→ SUPPLIED RECORDS:
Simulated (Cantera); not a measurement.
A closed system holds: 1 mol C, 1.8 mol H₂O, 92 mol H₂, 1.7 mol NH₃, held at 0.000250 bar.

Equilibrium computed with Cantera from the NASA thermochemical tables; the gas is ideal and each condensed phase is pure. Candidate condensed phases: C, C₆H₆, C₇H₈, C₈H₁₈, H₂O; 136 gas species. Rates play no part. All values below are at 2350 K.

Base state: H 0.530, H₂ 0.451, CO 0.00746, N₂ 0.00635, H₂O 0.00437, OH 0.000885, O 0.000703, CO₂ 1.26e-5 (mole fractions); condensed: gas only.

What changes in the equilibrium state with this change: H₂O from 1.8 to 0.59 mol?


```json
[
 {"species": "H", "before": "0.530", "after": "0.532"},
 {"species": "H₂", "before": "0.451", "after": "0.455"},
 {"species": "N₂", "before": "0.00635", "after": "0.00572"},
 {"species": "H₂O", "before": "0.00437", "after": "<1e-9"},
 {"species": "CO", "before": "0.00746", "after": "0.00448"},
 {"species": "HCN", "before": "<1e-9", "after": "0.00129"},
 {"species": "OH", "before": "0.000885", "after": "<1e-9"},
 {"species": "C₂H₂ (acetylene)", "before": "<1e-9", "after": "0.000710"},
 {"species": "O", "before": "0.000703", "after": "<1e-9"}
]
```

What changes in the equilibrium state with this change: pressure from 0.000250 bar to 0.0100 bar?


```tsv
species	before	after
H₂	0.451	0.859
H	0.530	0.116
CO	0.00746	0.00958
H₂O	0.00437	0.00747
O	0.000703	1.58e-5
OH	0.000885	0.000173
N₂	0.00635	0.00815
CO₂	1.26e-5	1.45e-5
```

→ WORK REQUEST: Copy out word for word each line of the listing, from the very first line down to the line containing "A closed system", and stop after that line.

→ EXERCISE SOLUTION:
Simulated (Cantera); not a measurement.
A closed system holds: 1 mol C, 1.8 mol H₂O, 92 mol H₂, 1.7 mol NH₃, held at 0.000250 bar.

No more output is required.